▶ _Required action_
Copy, exactly and without additions, every line in the records below from the one holding "These are PBEsol" through the one holding "the table give?", both ends included.

─── Dataset entries ───

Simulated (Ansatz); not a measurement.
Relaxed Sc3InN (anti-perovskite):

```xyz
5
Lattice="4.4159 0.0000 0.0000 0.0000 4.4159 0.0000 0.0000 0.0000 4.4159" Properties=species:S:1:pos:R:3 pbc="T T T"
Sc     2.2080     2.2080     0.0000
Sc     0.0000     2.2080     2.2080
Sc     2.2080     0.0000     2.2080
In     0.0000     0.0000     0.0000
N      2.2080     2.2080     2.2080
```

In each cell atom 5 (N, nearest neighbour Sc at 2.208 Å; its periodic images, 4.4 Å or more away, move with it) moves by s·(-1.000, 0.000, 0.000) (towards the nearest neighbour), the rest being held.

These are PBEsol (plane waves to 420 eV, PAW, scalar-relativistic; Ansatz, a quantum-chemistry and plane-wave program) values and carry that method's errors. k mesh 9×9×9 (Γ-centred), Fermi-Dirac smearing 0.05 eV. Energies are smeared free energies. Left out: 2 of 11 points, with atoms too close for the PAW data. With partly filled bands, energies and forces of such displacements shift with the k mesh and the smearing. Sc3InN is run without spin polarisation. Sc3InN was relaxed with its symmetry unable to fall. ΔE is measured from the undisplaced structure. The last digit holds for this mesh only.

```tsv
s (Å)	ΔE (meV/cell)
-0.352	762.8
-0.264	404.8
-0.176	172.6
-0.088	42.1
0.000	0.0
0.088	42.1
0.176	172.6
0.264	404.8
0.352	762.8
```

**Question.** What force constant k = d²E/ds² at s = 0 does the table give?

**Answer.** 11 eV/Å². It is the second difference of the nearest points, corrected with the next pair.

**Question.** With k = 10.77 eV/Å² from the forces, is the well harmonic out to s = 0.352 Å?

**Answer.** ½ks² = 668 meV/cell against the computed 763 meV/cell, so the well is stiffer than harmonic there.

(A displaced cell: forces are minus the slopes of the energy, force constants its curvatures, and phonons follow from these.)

───

▶ _Written solution_
These are PBEsol (plane waves to 420 eV, PAW, scalar-relativistic; Ansatz, a quantum-chemistry and plane-wave program) values and carry that method's errors. k mesh 9×9×9 (Γ-centred), Fermi-Dirac smearing 0.05 eV. Energies are smeared free energies. Left out: 2 of 11 points, with atoms too close for the PAW data. With partly filled bands, energies and forces of such displacements shift with the k mesh and the smearing. Sc3InN is run without spin polarisation. Sc3InN was relaxed with its symmetry unable to fall. ΔE is measured from the undisplaced structure. The last digit holds for this mesh only.

```tsv
s (Å)	ΔE (meV/cell)
-0.352	762.8
-0.264	404.8
-0.176	172.6
-0.088	42.1
0.000	0.0
0.088	42.1
0.176	172.6
0.264	404.8
0.352	762.8
```

**Question.** What force constant k = d²E/ds² at s = 0 does the table give?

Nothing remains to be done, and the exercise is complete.